## Action item
Provide an exact copy of the lines from the beginning of the records through the line that includes "## 1. The molecule", and of no others.

## Recorded data
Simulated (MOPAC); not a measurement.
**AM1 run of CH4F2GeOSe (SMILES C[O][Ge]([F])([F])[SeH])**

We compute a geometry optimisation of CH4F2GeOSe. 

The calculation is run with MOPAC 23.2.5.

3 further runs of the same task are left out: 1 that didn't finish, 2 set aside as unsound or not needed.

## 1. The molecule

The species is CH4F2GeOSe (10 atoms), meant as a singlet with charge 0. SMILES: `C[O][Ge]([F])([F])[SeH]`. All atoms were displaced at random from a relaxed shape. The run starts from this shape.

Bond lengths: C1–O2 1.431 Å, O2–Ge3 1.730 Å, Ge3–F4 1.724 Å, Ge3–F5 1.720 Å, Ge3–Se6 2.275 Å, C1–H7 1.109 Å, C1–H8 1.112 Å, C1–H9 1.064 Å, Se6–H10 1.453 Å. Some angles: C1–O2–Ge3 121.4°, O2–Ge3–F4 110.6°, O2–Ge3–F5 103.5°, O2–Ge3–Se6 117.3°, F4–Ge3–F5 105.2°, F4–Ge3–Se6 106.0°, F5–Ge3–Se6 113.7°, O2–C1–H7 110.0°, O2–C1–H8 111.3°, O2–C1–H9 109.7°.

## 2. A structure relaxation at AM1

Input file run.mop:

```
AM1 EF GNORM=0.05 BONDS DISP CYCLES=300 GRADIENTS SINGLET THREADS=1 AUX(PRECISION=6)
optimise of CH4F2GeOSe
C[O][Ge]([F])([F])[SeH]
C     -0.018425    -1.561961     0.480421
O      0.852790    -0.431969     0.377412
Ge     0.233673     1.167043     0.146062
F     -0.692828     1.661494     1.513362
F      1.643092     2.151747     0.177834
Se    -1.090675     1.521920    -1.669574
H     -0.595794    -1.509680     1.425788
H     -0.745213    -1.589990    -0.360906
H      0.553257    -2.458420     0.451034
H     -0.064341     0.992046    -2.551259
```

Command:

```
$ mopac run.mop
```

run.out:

## Worked solution
Simulated (MOPAC); not a measurement.
**AM1 run of CH4F2GeOSe (SMILES C[O][Ge]([F])([F])[SeH])**

We compute a geometry optimisation of CH4F2GeOSe. 

The calculation is run with MOPAC 23.2.5.

3 further runs of the same task are left out: 1 that didn't finish, 2 set aside as unsound or not needed.

## 1. The molecule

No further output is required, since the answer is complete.